Activity =>
From the first entry to the last, copy the material exactly as it stands.

Data section =>
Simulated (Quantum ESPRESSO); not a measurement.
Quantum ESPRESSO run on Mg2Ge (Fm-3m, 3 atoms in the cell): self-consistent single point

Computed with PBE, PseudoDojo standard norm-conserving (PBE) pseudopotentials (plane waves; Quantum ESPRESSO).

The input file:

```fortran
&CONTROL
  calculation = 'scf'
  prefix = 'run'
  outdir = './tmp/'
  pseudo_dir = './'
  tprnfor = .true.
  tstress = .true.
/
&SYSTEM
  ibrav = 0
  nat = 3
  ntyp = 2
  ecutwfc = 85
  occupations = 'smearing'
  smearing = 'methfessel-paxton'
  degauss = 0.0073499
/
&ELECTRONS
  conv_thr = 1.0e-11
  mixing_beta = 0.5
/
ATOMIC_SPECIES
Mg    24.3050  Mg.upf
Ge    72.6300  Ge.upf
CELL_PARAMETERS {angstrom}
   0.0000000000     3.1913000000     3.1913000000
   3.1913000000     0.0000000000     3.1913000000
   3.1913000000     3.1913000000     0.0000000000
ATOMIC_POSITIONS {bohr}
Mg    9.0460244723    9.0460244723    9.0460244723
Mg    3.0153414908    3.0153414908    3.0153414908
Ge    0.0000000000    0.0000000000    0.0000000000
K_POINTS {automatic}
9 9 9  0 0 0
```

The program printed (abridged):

Response =>
Simulated (Quantum ESPRESSO); not a measurement.
Quantum ESPRESSO run on Mg2Ge (Fm-3m, 3 atoms in the cell): self-consistent single point

Computed with PBE, PseudoDojo standard norm-conserving (PBE) pseudopotentials (plane waves; Quantum ESPRESSO).

The input file:

```fortran
&CONTROL
  calculation = 'scf'
  prefix = 'run'
  outdir = './tmp/'
  pseudo_dir = './'
  tprnfor = .true.
  tstress = .true.
/
&SYSTEM
  ibrav = 0
  nat = 3
  ntyp = 2
  ecutwfc = 85
  occupations = 'smearing'
  smearing = 'methfessel-paxton'
  degauss = 0.0073499
/
&ELECTRONS
  conv_thr = 1.0e-11
  mixing_beta = 0.5
/
ATOMIC_SPECIES
Mg    24.3050  Mg.upf
Ge    72.6300  Ge.upf
CELL_PARAMETERS {angstrom}
   0.0000000000     3.1913000000     3.1913000000
   3.1913000000     0.0000000000     3.1913000000
   3.1913000000     3.1913000000     0.0000000000
ATOMIC_POSITIONS {bohr}
Mg    9.0460244723    9.0460244723    9.0460244723
Mg    3.0153414908    3.0153414908    3.0153414908
Ge    0.0000000000    0.0000000000    0.0000000000
K_POINTS {automatic}
9 9 9  0 0 0
```

The program printed (abridged):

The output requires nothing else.